Both the line below containing "0.000 | 16 |" and the line containing "## Cutoff ENCUT (eV)", along with every line between them, should be repeated exactly; no other line belongs in the answer.

+++

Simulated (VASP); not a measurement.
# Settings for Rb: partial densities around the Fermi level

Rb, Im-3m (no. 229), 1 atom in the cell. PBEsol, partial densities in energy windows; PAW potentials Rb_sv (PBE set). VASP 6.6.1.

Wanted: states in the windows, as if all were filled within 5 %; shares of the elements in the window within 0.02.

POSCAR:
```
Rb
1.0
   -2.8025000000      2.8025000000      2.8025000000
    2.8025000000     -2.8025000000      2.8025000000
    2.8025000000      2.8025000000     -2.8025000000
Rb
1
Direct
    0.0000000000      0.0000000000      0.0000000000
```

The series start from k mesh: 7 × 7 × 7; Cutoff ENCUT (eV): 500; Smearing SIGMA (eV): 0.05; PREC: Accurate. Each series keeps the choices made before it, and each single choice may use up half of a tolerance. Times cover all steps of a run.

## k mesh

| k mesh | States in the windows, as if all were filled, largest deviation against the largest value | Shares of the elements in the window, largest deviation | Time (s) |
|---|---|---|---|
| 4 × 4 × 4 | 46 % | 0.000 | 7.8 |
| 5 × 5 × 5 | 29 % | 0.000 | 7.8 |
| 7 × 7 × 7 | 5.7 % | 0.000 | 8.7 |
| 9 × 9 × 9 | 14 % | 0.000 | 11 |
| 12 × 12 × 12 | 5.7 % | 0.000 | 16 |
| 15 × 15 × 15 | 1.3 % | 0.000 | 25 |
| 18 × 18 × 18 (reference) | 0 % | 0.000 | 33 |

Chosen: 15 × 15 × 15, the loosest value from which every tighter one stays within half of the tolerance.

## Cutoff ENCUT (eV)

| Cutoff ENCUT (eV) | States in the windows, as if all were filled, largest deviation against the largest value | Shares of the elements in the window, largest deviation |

+++

◆ **Written response**:
| 12 × 12 × 12 | 5.7 % | 0.000 | 16 |
| 15 × 15 × 15 | 1.3 % | 0.000 | 25 |
| 18 × 18 × 18 (reference) | 0 % | 0.000 | 33 |

Chosen: 15 × 15 × 15, the loosest value from which every tighter one stays within half of the tolerance.

## Cutoff ENCUT (eV)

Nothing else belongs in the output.